──────────

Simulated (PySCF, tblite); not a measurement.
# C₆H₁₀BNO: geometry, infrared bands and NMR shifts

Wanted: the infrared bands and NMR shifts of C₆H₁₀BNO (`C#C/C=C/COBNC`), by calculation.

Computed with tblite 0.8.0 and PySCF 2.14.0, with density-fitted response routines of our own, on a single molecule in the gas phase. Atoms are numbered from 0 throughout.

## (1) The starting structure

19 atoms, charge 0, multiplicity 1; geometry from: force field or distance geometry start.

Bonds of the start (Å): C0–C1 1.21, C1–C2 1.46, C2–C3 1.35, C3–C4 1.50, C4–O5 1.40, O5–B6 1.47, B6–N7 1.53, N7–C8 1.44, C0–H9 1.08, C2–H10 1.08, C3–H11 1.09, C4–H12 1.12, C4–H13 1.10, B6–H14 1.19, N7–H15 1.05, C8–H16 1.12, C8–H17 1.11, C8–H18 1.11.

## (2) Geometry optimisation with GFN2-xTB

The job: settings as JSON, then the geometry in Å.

──────────

▸ Requirement
Set down only the lines above that fall between the line holding "## (1) The starting structure" and the line holding "## (2) Geometry optimisation with GFN2-xTB", inclusive, keeping each exact.

▸ Answer box
## (1) The starting structure

19 atoms, charge 0, multiplicity 1; geometry from: force field or distance geometry start.

Bonds of the start (Å): C0–C1 1.21, C1–C2 1.46, C2–C3 1.35, C3–C4 1.50, C4–O5 1.40, O5–B6 1.47, B6–N7 1.53, N7–C8 1.44, C0–H9 1.08, C2–H10 1.08, C3–H11 1.09, C4–H12 1.12, C4–H13 1.10, B6–H14 1.19, N7–H15 1.05, C8–H16 1.12, C8–H17 1.11, C8–H18 1.11.

## (2) Geometry optimisation with GFN2-xTB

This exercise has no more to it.